WORK INSTRUCTION:
The answer must restate the records below word for word.

SUPPLIED ENTRIES:

== == ==

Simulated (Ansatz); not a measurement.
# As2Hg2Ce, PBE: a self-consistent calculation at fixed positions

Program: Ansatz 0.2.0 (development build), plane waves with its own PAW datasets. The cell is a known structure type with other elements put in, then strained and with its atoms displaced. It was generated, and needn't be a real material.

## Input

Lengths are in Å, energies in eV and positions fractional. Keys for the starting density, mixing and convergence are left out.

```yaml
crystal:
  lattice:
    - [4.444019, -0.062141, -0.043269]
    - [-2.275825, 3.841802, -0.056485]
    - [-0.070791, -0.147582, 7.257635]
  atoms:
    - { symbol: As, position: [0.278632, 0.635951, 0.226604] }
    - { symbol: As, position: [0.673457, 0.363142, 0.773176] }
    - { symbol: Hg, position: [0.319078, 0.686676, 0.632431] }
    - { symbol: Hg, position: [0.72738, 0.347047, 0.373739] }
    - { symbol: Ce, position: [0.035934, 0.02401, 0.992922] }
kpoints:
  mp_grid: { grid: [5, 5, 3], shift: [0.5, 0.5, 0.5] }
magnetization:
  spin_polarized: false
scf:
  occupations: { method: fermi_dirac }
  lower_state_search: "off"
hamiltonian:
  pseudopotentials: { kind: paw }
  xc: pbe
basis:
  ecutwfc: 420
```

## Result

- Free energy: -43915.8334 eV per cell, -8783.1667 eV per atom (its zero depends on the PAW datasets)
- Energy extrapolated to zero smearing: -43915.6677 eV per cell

== == ==

EXERCISE ANSWER:
Simulated (Ansatz); not a measurement.
# As2Hg2Ce, PBE: a self-consistent calculation at fixed positions

Program: Ansatz 0.2.0 (development build), plane waves with its own PAW datasets. The cell is a known structure type with other elements put in, then strained and with its atoms displaced. It was generated, and needn't be a real material.

## Input

Lengths are in Å, energies in eV and positions fractional. Keys for the starting density, mixing and convergence are left out.

```yaml
crystal:
  lattice:
    - [4.444019, -0.062141, -0.043269]
    - [-2.275825, 3.841802, -0.056485]
    - [-0.070791, -0.147582, 7.257635]
  atoms:
    - { symbol: As, position: [0.278632, 0.635951, 0.226604] }
    - { symbol: As, position: [0.673457, 0.363142, 0.773176] }
    - { symbol: Hg, position: [0.319078, 0.686676, 0.632431] }
    - { symbol: Hg, position: [0.72738, 0.347047, 0.373739] }
    - { symbol: Ce, position: [0.035934, 0.02401, 0.992922] }
kpoints:
  mp_grid: { grid: [5, 5, 3], shift: [0.5, 0.5, 0.5] }
magnetization:
  spin_polarized: false
scf:
  occupations: { method: fermi_dirac }
  lower_state_search: "off"
hamiltonian:
  pseudopotentials: { kind: paw }
  xc: pbe
basis:
  ecutwfc: 420
```

## Result

- Free energy: -43915.8334 eV per cell, -8783.1667 eV per atom (its zero depends on the PAW datasets)
- Energy extrapolated to zero smearing: -43915.6677 eV per cell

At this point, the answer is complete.